- _BRIEF_
Print nothing except the lines of the listing below from the line with "Most raw output is cut from this account." to the line with "This step: DFT, PBEsol, plane", each exactly as written, both ends included.

- _GIVEN RECORDS_
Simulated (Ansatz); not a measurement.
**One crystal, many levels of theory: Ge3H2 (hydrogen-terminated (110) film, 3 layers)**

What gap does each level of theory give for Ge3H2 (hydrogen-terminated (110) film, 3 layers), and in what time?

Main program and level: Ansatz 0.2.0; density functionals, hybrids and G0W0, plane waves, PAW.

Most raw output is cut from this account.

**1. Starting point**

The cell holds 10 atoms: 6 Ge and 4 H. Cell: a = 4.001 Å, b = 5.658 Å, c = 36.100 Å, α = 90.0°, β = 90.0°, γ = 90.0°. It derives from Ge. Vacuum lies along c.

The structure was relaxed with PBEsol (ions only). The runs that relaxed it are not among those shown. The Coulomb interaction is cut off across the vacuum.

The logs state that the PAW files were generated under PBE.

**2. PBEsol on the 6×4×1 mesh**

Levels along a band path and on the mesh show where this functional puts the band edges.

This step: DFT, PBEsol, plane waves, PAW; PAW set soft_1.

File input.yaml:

- _REPLY_
Most raw output is cut from this account.

**1. Starting point**

The cell holds 10 atoms: 6 Ge and 4 H. Cell: a = 4.001 Å, b = 5.658 Å, c = 36.100 Å, α = 90.0°, β = 90.0°, γ = 90.0°. It derives from Ge. Vacuum lies along c.

The structure was relaxed with PBEsol (ions only). The runs that relaxed it are not among those shown. The Coulomb interaction is cut off across the vacuum.

The logs state that the PAW files were generated under PBE.

**2. PBEsol on the 6×4×1 mesh**

Levels along a band path and on the mesh show where this functional puts the band edges.

This step: DFT, PBEsol, plane waves, PAW; PAW set soft_1.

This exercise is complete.